Recorded information
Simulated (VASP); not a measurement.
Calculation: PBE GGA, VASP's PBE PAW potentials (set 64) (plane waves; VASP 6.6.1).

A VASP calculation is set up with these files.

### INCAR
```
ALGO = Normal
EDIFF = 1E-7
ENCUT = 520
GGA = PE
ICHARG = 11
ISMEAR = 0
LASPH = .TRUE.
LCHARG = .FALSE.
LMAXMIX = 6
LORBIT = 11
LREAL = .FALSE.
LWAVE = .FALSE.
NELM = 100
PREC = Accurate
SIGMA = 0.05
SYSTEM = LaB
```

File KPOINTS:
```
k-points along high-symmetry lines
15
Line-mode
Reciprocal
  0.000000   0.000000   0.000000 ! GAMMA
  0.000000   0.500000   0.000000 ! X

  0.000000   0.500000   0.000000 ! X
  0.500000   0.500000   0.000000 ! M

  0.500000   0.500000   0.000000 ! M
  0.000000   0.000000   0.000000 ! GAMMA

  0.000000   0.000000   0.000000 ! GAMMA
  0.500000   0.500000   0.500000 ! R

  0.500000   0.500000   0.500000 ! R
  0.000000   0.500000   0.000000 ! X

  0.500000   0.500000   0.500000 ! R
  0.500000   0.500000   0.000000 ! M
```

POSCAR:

Required action
Keeping every line exactly as it is, copy all the records.

Answer area
Simulated (VASP); not a measurement.
Calculation: PBE GGA, VASP's PBE PAW potentials (set 64) (plane waves; VASP 6.6.1).

A VASP calculation is set up with these files.

### INCAR
```
ALGO = Normal
EDIFF = 1E-7
ENCUT = 520
GGA = PE
ICHARG = 11
ISMEAR = 0
LASPH = .TRUE.
LCHARG = .FALSE.
LMAXMIX = 6
LORBIT = 11
LREAL = .FALSE.
LWAVE = .FALSE.
NELM = 100
PREC = Accurate
SIGMA = 0.05
SYSTEM = LaB
```

File KPOINTS:
```
k-points along high-symmetry lines
15
Line-mode
Reciprocal
  0.000000   0.000000   0.000000 ! GAMMA
  0.000000   0.500000   0.000000 ! X

  0.000000   0.500000   0.000000 ! X
  0.500000   0.500000   0.000000 ! M

  0.500000   0.500000   0.000000 ! M
  0.000000   0.000000   0.000000 ! GAMMA

  0.000000   0.000000   0.000000 ! GAMMA
  0.500000   0.500000   0.500000 ! R

  0.500000   0.500000   0.500000 ! R
  0.000000   0.500000   0.000000 ! X

  0.500000   0.500000   0.500000 ! R
  0.500000   0.500000   0.000000 ! M
```

POSCAR:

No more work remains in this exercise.